*** Data for review ***

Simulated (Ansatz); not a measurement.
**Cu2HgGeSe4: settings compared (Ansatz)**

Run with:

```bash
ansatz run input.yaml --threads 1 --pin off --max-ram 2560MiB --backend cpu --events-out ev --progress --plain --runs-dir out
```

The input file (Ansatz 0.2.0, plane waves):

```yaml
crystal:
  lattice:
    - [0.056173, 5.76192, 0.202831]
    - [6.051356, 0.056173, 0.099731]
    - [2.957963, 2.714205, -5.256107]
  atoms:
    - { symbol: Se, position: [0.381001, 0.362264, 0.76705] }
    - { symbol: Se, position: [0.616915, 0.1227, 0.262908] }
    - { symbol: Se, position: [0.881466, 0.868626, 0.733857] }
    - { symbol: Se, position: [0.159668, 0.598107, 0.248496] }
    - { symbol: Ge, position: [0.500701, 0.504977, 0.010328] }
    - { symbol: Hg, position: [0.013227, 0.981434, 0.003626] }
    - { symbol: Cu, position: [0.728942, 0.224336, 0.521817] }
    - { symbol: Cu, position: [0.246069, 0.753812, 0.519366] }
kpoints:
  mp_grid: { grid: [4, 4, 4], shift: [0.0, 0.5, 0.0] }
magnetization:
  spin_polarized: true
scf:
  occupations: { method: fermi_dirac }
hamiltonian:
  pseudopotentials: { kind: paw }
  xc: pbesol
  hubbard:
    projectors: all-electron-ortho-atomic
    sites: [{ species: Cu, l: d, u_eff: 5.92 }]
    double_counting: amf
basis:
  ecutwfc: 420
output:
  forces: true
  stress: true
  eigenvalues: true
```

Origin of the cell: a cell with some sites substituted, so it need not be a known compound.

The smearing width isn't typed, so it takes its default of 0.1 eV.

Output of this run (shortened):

*** End of Data for review ***

* [Work instruction]: For each line in the data, set it down again exactly.

* [Problem solution]:
Simulated (Ansatz); not a measurement.
**Cu2HgGeSe4: settings compared (Ansatz)**

Run with:

```bash
ansatz run input.yaml --threads 1 --pin off --max-ram 2560MiB --backend cpu --events-out ev --progress --plain --runs-dir out
```

The input file (Ansatz 0.2.0, plane waves):

```yaml
crystal:
  lattice:
    - [0.056173, 5.76192, 0.202831]
    - [6.051356, 0.056173, 0.099731]
    - [2.957963, 2.714205, -5.256107]
  atoms:
    - { symbol: Se, position: [0.381001, 0.362264, 0.76705] }
    - { symbol: Se, position: [0.616915, 0.1227, 0.262908] }
    - { symbol: Se, position: [0.881466, 0.868626, 0.733857] }
    - { symbol: Se, position: [0.159668, 0.598107, 0.248496] }
    - { symbol: Ge, position: [0.500701, 0.504977, 0.010328] }
    - { symbol: Hg, position: [0.013227, 0.981434, 0.003626] }
    - { symbol: Cu, position: [0.728942, 0.224336, 0.521817] }
    - { symbol: Cu, position: [0.246069, 0.753812, 0.519366] }
kpoints:
  mp_grid: { grid: [4, 4, 4], shift: [0.0, 0.5, 0.0] }
magnetization:
  spin_polarized: true
scf:
  occupations: { method: fermi_dirac }
hamiltonian:
  pseudopotentials: { kind: paw }
  xc: pbesol
  hubbard:
    projectors: all-electron-ortho-atomic
    sites: [{ species: Cu, l: d, u_eff: 5.92 }]
    double_counting: amf
basis:
  ecutwfc: 420
output:
  forces: true
  stress: true
  eigenvalues: true
```

Origin of the cell: a cell with some sites substituted, so it need not be a known compound.

The smearing width isn't typed, so it takes its default of 0.1 eV.

Output of this run (shortened):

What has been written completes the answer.